== Work task ==
Copy exactly, please, the lines of the data from its start through the line containing "the Fermi level.".

== Information shown ==
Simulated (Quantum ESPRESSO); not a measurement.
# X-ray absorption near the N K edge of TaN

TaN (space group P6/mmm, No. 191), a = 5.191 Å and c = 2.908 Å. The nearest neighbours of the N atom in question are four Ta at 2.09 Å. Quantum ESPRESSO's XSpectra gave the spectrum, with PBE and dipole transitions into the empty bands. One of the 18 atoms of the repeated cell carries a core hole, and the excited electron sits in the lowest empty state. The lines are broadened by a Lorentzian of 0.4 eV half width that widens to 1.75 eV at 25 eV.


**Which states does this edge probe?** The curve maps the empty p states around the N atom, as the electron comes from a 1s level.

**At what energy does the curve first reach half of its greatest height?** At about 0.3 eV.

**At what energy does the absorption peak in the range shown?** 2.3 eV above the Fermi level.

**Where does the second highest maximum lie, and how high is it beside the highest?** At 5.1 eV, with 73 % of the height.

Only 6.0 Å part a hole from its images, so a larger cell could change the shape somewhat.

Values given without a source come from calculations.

== Exercise result ==
Simulated (Quantum ESPRESSO); not a measurement.
# X-ray absorption near the N K edge of TaN

TaN (space group P6/mmm, No. 191), a = 5.191 Å and c = 2.908 Å. The nearest neighbours of the N atom in question are four Ta at 2.09 Å. Quantum ESPRESSO's XSpectra gave the spectrum, with PBE and dipole transitions into the empty bands. One of the 18 atoms of the repeated cell carries a core hole, and the excited electron sits in the lowest empty state. The lines are broadened by a Lorentzian of 0.4 eV half width that widens to 1.75 eV at 25 eV.


**Which states does this edge probe?** The curve maps the empty p states around the N atom, as the electron comes from a 1s level.

**At what energy does the curve first reach half of its greatest height?** At about 0.3 eV.

**At what energy does the absorption peak in the range shown?** 2.3 eV above the Fermi level.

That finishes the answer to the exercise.